- _Requirement_:
Your answer is the listing, printed exactly as given.

- _Source data_:
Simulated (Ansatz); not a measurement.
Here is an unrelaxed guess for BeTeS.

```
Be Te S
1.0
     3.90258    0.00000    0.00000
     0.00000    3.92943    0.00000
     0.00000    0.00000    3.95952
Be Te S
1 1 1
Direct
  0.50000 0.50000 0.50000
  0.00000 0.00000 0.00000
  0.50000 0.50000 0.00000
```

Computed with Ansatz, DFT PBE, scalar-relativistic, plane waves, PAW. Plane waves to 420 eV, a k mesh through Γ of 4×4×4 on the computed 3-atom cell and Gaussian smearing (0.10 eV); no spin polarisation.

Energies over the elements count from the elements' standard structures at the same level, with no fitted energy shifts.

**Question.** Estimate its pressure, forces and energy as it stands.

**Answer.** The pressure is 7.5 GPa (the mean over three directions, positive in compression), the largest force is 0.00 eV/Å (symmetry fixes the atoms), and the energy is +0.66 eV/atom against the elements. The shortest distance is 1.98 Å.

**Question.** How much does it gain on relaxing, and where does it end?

- _Response area_:
Simulated (Ansatz); not a measurement.
Here is an unrelaxed guess for BeTeS.

```
Be Te S
1.0
     3.90258    0.00000    0.00000
     0.00000    3.92943    0.00000
     0.00000    0.00000    3.95952
Be Te S
1 1 1
Direct
  0.50000 0.50000 0.50000
  0.00000 0.00000 0.00000
  0.50000 0.50000 0.00000
```

Computed with Ansatz, DFT PBE, scalar-relativistic, plane waves, PAW. Plane waves to 420 eV, a k mesh through Γ of 4×4×4 on the computed 3-atom cell and Gaussian smearing (0.10 eV); no spin polarisation.

Energies over the elements count from the elements' standard structures at the same level, with no fitted energy shifts.

**Question.** Estimate its pressure, forces and energy as it stands.

**Answer.** The pressure is 7.5 GPa (the mean over three directions, positive in compression), the largest force is 0.00 eV/Å (symmetry fixes the atoms), and the energy is +0.66 eV/atom against the elements. The shortest distance is 1.98 Å.

**Question.** How much does it gain on relaxing, and where does it end?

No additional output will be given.